→ Work task
Transcribe every record in full, keeping it exactly the same.

→ Recorded data
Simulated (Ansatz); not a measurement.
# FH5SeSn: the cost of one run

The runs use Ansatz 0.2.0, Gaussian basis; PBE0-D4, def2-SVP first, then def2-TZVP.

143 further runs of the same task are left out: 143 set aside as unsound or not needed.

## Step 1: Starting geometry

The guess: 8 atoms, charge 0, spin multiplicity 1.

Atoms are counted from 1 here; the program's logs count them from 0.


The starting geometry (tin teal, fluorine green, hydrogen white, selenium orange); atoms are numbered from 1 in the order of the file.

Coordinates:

→ Answer space
Simulated (Ansatz); not a measurement.
# FH5SeSn: the cost of one run

The runs use Ansatz 0.2.0, Gaussian basis; PBE0-D4, def2-SVP first, then def2-TZVP.

143 further runs of the same task are left out: 143 set aside as unsound or not needed.

## Step 1: Starting geometry

The guess: 8 atoms, charge 0, spin multiplicity 1.

Atoms are counted from 1 here; the program's logs count them from 0.


The starting geometry (tin teal, fluorine green, hydrogen white, selenium orange); atoms are numbered from 1 in the order of the file.

Coordinates:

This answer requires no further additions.